_Assigned task_
Word for word, restate the lines of the data from the first through the one containing "# W, r2SCAN: a", and nothing else.

_Entries provided_
[Start of section]
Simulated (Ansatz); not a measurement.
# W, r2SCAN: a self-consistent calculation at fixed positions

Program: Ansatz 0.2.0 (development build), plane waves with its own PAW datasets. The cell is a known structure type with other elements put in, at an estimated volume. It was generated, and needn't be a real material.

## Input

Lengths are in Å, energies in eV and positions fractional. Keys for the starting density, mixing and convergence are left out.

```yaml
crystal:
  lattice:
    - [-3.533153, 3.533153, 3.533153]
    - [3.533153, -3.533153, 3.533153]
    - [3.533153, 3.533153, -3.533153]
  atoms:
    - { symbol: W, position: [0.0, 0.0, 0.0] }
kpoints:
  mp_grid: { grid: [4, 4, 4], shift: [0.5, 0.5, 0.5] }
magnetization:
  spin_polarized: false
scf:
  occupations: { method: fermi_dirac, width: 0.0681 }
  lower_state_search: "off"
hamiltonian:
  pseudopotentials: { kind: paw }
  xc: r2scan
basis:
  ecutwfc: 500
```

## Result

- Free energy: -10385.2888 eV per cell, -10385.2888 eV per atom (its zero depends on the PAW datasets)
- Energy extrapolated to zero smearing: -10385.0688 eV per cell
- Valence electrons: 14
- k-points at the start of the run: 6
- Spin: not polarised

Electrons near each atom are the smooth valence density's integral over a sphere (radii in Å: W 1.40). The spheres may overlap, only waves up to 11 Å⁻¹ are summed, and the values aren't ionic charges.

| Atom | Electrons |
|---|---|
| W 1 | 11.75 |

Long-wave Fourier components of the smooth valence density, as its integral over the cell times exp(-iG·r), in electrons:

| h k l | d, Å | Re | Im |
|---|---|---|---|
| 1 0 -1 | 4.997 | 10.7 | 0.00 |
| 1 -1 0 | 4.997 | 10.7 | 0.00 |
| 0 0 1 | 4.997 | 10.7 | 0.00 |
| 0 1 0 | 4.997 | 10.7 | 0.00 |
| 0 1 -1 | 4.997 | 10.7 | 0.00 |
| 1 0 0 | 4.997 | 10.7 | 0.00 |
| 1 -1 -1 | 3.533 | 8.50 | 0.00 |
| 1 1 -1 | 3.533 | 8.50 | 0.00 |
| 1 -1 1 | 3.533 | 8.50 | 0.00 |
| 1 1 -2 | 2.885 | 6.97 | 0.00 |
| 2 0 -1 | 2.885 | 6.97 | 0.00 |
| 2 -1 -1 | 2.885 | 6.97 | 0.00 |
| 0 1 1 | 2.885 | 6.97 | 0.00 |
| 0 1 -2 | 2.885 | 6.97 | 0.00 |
[End of section]

_Written solution_
Simulated (Ansatz); not a measurement.
# W, r2SCAN: a self-consistent calculation at fixed positions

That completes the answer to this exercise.